<<<<
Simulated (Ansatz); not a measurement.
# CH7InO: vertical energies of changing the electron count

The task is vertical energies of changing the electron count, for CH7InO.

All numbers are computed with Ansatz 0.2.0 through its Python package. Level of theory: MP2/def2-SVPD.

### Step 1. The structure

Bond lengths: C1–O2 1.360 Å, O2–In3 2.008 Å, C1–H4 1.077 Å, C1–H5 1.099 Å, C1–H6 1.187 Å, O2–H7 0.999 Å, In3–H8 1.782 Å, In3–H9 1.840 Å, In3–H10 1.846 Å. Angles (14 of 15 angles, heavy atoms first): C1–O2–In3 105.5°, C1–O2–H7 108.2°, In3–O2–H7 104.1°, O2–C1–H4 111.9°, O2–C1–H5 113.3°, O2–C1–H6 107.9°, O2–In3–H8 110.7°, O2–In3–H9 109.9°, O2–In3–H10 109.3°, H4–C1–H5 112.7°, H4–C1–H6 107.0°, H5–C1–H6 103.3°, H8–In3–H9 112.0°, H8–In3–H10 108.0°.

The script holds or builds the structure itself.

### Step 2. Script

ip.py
>>>>

Reproduce only the lines above, starting at the line with "All numbers are" and ending at the line with "### Step 1. The structure", exactly as written.

All numbers are computed with Ansatz 0.2.0 through its Python package. Level of theory: MP2/def2-SVPD.

### Step 1. The structure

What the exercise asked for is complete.